Assignment
Set out the listing word for word. End with the line that contains "Answer: The energy".

Material provided
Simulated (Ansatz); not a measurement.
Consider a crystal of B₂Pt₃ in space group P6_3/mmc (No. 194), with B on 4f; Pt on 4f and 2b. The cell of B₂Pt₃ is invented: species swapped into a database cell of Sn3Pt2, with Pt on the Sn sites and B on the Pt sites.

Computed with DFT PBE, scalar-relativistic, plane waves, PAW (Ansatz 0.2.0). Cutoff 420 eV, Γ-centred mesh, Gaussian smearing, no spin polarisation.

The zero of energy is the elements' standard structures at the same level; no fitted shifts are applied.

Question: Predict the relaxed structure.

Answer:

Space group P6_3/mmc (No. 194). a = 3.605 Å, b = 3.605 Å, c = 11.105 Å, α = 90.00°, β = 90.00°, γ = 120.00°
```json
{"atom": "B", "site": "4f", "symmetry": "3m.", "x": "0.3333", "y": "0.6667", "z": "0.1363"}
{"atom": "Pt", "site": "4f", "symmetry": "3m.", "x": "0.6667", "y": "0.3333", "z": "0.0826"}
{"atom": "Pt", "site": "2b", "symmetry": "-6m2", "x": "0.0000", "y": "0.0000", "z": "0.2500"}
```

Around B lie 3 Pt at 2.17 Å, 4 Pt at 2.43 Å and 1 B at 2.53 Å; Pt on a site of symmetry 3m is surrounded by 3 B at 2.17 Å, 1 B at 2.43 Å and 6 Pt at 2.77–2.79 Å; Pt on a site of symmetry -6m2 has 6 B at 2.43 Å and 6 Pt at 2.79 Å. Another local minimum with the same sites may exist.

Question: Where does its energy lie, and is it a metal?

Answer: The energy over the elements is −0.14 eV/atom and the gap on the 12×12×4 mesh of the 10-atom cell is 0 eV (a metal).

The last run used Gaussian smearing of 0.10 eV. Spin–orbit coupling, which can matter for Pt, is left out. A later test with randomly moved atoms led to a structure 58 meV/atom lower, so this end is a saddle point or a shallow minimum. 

Task response
Simulated (Ansatz); not a measurement.
Consider a crystal of B₂Pt₃ in space group P6_3/mmc (No. 194), with B on 4f; Pt on 4f and 2b. The cell of B₂Pt₃ is invented: species swapped into a database cell of Sn3Pt2, with Pt on the Sn sites and B on the Pt sites.

Computed with DFT PBE, scalar-relativistic, plane waves, PAW (Ansatz 0.2.0). Cutoff 420 eV, Γ-centred mesh, Gaussian smearing, no spin polarisation.

The zero of energy is the elements' standard structures at the same level; no fitted shifts are applied.

Question: Predict the relaxed structure.

Answer:

Space group P6_3/mmc (No. 194). a = 3.605 Å, b = 3.605 Å, c = 11.105 Å, α = 90.00°, β = 90.00°, γ = 120.00°
```json
{"atom": "B", "site": "4f", "symmetry": "3m.", "x": "0.3333", "y": "0.6667", "z": "0.1363"}
{"atom": "Pt", "site": "4f", "symmetry": "3m.", "x": "0.6667", "y": "0.3333", "z": "0.0826"}
{"atom": "Pt", "site": "2b", "symmetry": "-6m2", "x": "0.0000", "y": "0.0000", "z": "0.2500"}
```

Around B lie 3 Pt at 2.17 Å, 4 Pt at 2.43 Å and 1 B at 2.53 Å; Pt on a site of symmetry 3m is surrounded by 3 B at 2.17 Å, 1 B at 2.43 Å and 6 Pt at 2.77–2.79 Å; Pt on a site of symmetry -6m2 has 6 B at 2.43 Å and 6 Pt at 2.79 Å. Another local minimum with the same sites may exist.

Question: Where does its energy lie, and is it a metal?

Answer: The energy over the elements is −0.14 eV/atom and the gap on the 12×12×4 mesh of the 10-atom cell is 0 eV (a metal).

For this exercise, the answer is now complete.